◆ SUPPLIED ENTRIES:
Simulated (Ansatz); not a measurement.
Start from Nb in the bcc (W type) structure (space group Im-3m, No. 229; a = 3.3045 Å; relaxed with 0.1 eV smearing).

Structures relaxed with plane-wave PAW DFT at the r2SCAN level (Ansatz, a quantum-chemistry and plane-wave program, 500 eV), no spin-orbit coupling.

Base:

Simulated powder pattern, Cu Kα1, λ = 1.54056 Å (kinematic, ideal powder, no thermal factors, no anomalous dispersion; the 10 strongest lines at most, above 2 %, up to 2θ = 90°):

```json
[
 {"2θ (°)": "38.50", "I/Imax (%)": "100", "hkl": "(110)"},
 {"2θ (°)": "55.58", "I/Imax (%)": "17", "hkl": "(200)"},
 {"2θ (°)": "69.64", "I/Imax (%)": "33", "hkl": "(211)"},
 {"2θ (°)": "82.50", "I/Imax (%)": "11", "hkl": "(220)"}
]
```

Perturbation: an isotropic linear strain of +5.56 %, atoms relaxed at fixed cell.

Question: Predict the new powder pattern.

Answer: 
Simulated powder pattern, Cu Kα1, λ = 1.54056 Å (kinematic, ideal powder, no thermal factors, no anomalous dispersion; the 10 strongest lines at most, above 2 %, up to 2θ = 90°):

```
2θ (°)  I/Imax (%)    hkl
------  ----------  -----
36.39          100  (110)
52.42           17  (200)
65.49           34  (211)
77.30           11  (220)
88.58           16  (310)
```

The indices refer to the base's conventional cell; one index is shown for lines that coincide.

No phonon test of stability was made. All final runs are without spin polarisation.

◆ WORK ITEM: Exactly repeat the lines above, from the opening line through the one with "The indices refer", and include nothing else.

◆ ANSWER SECTION:
Simulated (Ansatz); not a measurement.
Start from Nb in the bcc (W type) structure (space group Im-3m, No. 229; a = 3.3045 Å; relaxed with 0.1 eV smearing).

Structures relaxed with plane-wave PAW DFT at the r2SCAN level (Ansatz, a quantum-chemistry and plane-wave program, 500 eV), no spin-orbit coupling.

Base:

Simulated powder pattern, Cu Kα1, λ = 1.54056 Å (kinematic, ideal powder, no thermal factors, no anomalous dispersion; the 10 strongest lines at most, above 2 %, up to 2θ = 90°):

```json
[
 {"2θ (°)": "38.50", "I/Imax (%)": "100", "hkl": "(110)"},
 {"2θ (°)": "55.58", "I/Imax (%)": "17", "hkl": "(200)"},
 {"2θ (°)": "69.64", "I/Imax (%)": "33", "hkl": "(211)"},
 {"2θ (°)": "82.50", "I/Imax (%)": "11", "hkl": "(220)"}
]
```

Perturbation: an isotropic linear strain of +5.56 %, atoms relaxed at fixed cell.

Question: Predict the new powder pattern.

Answer: 
Simulated powder pattern, Cu Kα1, λ = 1.54056 Å (kinematic, ideal powder, no thermal factors, no anomalous dispersion; the 10 strongest lines at most, above 2 %, up to 2θ = 90°):

```
2θ (°)  I/Imax (%)    hkl
------  ----------  -----
36.39          100  (110)
52.42           17  (200)
65.49           34  (211)
77.30           11  (220)
88.58           16  (310)
```

The indices refer to the base's conventional cell; one index is shown for lines that coincide.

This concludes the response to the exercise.